### INFORMATION SHOWN
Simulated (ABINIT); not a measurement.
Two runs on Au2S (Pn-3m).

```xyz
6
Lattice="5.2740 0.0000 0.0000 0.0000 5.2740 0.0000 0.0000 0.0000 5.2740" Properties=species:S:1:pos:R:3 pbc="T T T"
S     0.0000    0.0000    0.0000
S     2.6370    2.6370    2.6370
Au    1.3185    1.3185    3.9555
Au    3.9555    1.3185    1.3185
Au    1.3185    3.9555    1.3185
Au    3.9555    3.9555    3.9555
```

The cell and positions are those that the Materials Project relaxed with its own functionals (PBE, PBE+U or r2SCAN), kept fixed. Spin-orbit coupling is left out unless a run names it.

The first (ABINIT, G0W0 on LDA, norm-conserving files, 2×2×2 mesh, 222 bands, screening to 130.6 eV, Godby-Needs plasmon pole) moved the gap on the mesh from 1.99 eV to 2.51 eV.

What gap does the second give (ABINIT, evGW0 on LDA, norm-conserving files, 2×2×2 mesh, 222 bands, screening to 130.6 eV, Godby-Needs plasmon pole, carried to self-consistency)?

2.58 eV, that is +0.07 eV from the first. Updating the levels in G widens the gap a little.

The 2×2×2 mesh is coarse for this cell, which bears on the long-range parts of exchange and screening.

### WORK TASK
Retype, exactly and with nothing added, the lines of the material above from the first through the one that contains "The first (ABINIT, G0W0".

### WORKED SOLUTION
Simulated (ABINIT); not a measurement.
Two runs on Au2S (Pn-3m).

```xyz
6
Lattice="5.2740 0.0000 0.0000 0.0000 5.2740 0.0000 0.0000 0.0000 5.2740" Properties=species:S:1:pos:R:3 pbc="T T T"
S     0.0000    0.0000    0.0000
S     2.6370    2.6370    2.6370
Au    1.3185    1.3185    3.9555
Au    3.9555    1.3185    1.3185
Au    1.3185    3.9555    1.3185
Au    3.9555    3.9555    3.9555
```

The cell and positions are those that the Materials Project relaxed with its own functionals (PBE, PBE+U or r2SCAN), kept fixed. Spin-orbit coupling is left out unless a run names it.

The first (ABINIT, G0W0 on LDA, norm-conserving files, 2×2×2 mesh, 222 bands, screening to 130.6 eV, Godby-Needs plasmon pole) moved the gap on the mesh from 1.99 eV to 2.51 eV.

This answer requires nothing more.